§ ASSIGNMENT: Word for word, restate the lines of the data from the first through the one containing "The species is BF₃.", and nothing else.

§ SOURCE MATERIAL:
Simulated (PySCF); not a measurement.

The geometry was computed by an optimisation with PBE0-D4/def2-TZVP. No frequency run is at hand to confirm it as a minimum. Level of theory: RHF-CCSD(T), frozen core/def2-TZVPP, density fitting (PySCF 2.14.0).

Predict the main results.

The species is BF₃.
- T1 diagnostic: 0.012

§ EXERCISE RESULT:
Simulated (PySCF); not a measurement.

The geometry was computed by an optimisation with PBE0-D4/def2-TZVP. No frequency run is at hand to confirm it as a minimum. Level of theory: RHF-CCSD(T), frozen core/def2-TZVPP, density fitting (PySCF 2.14.0).

Predict the main results.

The species is BF₃.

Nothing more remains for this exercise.